• BRIEF
Copy all the records exactly; the complete set is the expected result.

• INFORMATION PROVIDED
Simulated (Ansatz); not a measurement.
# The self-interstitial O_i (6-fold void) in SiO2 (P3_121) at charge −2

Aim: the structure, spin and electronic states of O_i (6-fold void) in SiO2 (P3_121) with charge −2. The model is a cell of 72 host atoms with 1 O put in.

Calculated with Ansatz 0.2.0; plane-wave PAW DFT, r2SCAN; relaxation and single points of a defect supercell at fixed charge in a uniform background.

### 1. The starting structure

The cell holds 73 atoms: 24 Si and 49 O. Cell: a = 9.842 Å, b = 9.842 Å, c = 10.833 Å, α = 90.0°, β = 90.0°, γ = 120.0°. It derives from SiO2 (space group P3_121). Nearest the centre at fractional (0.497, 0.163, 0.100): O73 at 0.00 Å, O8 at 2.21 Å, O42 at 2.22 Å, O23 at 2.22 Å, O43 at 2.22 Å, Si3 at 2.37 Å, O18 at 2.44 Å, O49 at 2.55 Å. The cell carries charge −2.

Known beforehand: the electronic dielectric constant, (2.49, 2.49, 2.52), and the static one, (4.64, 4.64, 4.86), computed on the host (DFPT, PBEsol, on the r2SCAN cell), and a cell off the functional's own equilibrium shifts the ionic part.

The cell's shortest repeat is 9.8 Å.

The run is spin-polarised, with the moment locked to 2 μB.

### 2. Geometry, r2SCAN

• TASK RESULT
Simulated (Ansatz); not a measurement.
# The self-interstitial O_i (6-fold void) in SiO2 (P3_121) at charge −2

Aim: the structure, spin and electronic states of O_i (6-fold void) in SiO2 (P3_121) with charge −2. The model is a cell of 72 host atoms with 1 O put in.

Calculated with Ansatz 0.2.0; plane-wave PAW DFT, r2SCAN; relaxation and single points of a defect supercell at fixed charge in a uniform background.

### 1. The starting structure

The cell holds 73 atoms: 24 Si and 49 O. Cell: a = 9.842 Å, b = 9.842 Å, c = 10.833 Å, α = 90.0°, β = 90.0°, γ = 120.0°. It derives from SiO2 (space group P3_121). Nearest the centre at fractional (0.497, 0.163, 0.100): O73 at 0.00 Å, O8 at 2.21 Å, O42 at 2.22 Å, O23 at 2.22 Å, O43 at 2.22 Å, Si3 at 2.37 Å, O18 at 2.44 Å, O49 at 2.55 Å. The cell carries charge −2.

Known beforehand: the electronic dielectric constant, (2.49, 2.49, 2.52), and the static one, (4.64, 4.64, 4.86), computed on the host (DFPT, PBEsol, on the r2SCAN cell), and a cell off the functional's own equilibrium shifts the ionic part.

The cell's shortest repeat is 9.8 Å.

The run is spin-polarised, with the moment locked to 2 μB.

### 2. Geometry, r2SCAN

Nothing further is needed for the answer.